Only the lines from the top of the data through the line with "# La3Mg3Au2Ni, a" should be repeated, each exactly as written.

Excerpted data:
╔══
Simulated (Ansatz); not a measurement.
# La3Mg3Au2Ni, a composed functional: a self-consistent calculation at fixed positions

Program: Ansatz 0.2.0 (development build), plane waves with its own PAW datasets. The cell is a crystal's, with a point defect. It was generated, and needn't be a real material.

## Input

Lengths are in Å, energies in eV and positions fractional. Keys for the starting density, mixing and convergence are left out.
╚══

Solution:
Simulated (Ansatz); not a measurement.
# La3Mg3Au2Ni, a composed functional: a self-consistent calculation at fixed positions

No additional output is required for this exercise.